─── Entries shown

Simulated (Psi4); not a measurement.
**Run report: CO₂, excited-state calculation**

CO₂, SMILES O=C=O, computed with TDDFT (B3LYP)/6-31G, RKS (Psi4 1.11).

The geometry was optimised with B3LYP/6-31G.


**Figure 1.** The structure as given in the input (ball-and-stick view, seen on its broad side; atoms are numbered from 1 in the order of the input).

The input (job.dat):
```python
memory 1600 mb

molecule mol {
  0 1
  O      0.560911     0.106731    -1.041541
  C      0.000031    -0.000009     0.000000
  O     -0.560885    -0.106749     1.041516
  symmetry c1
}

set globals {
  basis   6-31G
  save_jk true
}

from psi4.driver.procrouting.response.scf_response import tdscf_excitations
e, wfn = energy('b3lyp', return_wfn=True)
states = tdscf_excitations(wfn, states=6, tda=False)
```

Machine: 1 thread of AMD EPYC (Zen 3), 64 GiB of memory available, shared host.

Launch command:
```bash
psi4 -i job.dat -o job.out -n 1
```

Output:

──────

**Required action:** Repeat the material above exactly, beginning with its first line and ending with the line that holds "The geometry was optimised with B3LYP/6-31G.", and leave out everything else.

**Written response:**
Simulated (Psi4); not a measurement.
**Run report: CO₂, excited-state calculation**

CO₂, SMILES O=C=O, computed with TDDFT (B3LYP)/6-31G, RKS (Psi4 1.11).

The geometry was optimised with B3LYP/6-31G.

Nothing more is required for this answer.